◆ DATA EXCERPTS ◆
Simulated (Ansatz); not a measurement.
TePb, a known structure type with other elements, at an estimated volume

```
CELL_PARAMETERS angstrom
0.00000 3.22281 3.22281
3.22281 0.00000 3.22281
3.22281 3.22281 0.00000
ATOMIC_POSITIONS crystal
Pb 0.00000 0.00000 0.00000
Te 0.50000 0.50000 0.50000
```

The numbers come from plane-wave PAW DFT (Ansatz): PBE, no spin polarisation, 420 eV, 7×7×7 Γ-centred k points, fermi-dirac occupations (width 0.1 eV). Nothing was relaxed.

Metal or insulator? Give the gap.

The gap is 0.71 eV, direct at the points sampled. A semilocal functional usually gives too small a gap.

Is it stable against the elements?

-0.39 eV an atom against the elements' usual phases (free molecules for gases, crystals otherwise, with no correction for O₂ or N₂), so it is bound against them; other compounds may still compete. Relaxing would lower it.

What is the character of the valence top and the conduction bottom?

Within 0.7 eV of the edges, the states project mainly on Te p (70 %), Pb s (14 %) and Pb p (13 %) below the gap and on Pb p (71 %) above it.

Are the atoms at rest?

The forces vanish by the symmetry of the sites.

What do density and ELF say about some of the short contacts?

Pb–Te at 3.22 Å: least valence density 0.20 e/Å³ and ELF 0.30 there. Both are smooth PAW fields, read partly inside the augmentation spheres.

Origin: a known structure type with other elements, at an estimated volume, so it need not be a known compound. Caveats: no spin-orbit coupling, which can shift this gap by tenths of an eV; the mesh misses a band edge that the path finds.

◆ TASK ITEM ◆
Your output should be an exact copy of the lines from the top of the listing above to the line with "Pb–Te at 3.22", both ends included.

◆ TASK SOLUTION ◆
Simulated (Ansatz); not a measurement.
TePb, a known structure type with other elements, at an estimated volume

```
CELL_PARAMETERS angstrom
0.00000 3.22281 3.22281
3.22281 0.00000 3.22281
3.22281 3.22281 0.00000
ATOMIC_POSITIONS crystal
Pb 0.00000 0.00000 0.00000
Te 0.50000 0.50000 0.50000
```

The numbers come from plane-wave PAW DFT (Ansatz): PBE, no spin polarisation, 420 eV, 7×7×7 Γ-centred k points, fermi-dirac occupations (width 0.1 eV). Nothing was relaxed.

Metal or insulator? Give the gap.

The gap is 0.71 eV, direct at the points sampled. A semilocal functional usually gives too small a gap.

Is it stable against the elements?

-0.39 eV an atom against the elements' usual phases (free molecules for gases, crystals otherwise, with no correction for O₂ or N₂), so it is bound against them; other compounds may still compete. Relaxing would lower it.

What is the character of the valence top and the conduction bottom?

Within 0.7 eV of the edges, the states project mainly on Te p (70 %), Pb s (14 %) and Pb p (13 %) below the gap and on Pb p (71 %) above it.

Are the atoms at rest?

The forces vanish by the symmetry of the sites.

What do density and ELF say about some of the short contacts?

Pb–Te at 3.22 Å: least valence density 0.20 e/Å³ and ELF 0.30 there. Both are smooth PAW fields, read partly inside the augmentation spheres.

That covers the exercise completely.